### Data shown:
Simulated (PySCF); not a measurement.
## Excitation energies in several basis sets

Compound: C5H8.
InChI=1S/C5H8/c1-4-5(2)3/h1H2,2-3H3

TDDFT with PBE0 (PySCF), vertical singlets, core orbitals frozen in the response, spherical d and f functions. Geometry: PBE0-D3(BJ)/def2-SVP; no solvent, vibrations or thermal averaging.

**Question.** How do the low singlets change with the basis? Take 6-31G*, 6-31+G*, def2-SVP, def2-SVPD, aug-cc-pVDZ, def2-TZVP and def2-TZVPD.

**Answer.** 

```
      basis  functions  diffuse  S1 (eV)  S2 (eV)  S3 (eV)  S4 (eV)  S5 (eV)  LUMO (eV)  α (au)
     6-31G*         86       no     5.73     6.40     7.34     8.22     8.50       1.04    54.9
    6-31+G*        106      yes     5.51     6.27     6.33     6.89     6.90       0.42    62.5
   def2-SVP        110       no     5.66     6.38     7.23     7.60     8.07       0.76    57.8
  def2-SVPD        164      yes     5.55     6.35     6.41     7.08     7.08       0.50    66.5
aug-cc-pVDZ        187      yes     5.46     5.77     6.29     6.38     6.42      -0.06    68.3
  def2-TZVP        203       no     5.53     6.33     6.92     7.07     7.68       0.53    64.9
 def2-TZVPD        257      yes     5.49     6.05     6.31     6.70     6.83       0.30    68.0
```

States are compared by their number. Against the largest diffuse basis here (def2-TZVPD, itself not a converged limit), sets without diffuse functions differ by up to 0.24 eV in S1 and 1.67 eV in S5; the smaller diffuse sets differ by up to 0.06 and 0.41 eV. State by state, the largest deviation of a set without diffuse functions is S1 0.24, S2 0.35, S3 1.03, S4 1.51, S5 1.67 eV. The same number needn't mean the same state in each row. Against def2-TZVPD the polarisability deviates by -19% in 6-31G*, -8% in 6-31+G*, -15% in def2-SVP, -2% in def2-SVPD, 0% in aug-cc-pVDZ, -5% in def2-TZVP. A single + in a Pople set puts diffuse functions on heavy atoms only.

### Work task:
In the listing above, find the line holding "## Excitation energies in several basis sets" and the line holding "TDDFT with PBE0", then output those two lines and every line between them exactly.

### Exercise answer:
## Excitation energies in several basis sets

Compound: C5H8.
InChI=1S/C5H8/c1-4-5(2)3/h1H2,2-3H3

TDDFT with PBE0 (PySCF), vertical singlets, core orbitals frozen in the response, spherical d and f functions. Geometry: PBE0-D3(BJ)/def2-SVP; no solvent, vibrations or thermal averaging.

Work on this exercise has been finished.